=== WORK ORDER ===
Somewhere below, one line contains "and their diagnosis**" and a later line contains "Program: Ansatz 0.2.0, Gaussian". Output those two lines and everything between them exactly, and nothing else.

• • • • • • •

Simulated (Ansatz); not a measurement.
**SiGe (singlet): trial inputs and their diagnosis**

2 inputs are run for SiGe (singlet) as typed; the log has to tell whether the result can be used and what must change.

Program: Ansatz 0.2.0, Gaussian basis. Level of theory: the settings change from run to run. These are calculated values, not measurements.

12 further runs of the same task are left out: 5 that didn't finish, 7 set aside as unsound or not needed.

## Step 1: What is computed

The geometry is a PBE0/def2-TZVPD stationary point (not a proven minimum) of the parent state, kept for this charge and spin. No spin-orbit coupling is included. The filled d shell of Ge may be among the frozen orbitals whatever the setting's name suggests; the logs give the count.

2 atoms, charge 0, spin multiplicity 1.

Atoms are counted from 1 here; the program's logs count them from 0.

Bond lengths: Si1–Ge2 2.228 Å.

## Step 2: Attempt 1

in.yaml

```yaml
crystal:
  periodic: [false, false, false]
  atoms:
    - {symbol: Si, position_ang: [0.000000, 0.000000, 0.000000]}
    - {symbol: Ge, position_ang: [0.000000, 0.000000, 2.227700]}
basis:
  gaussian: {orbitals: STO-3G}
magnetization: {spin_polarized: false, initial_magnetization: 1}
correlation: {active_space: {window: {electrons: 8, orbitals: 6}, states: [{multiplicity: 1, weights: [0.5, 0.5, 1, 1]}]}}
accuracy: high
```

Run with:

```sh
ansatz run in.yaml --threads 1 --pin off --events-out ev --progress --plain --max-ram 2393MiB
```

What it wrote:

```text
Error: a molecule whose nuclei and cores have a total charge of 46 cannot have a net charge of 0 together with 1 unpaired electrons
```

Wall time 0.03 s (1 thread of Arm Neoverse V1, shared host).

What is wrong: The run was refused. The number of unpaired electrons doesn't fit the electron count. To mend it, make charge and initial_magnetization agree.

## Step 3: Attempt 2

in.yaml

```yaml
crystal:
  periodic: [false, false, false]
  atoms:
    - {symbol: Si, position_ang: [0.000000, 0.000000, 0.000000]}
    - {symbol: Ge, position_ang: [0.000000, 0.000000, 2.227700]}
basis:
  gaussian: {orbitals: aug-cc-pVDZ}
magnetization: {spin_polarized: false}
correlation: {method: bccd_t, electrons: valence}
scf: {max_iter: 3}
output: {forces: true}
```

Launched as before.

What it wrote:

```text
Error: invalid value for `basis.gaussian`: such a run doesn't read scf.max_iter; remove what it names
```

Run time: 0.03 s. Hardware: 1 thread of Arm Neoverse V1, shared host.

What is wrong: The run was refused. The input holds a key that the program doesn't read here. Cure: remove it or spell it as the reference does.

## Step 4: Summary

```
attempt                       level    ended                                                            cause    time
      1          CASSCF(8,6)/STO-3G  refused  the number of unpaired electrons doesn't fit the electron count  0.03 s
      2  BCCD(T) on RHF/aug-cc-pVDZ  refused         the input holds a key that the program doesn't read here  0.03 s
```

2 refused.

• • • • • • •

=== EXERCISE RESULT ===
**SiGe (singlet): trial inputs and their diagnosis**

2 inputs are run for SiGe (singlet) as typed; the log has to tell whether the result can be used and what must change.

Program: Ansatz 0.2.0, Gaussian basis. Level of theory: the settings change from run to run. These are calculated values, not measurements.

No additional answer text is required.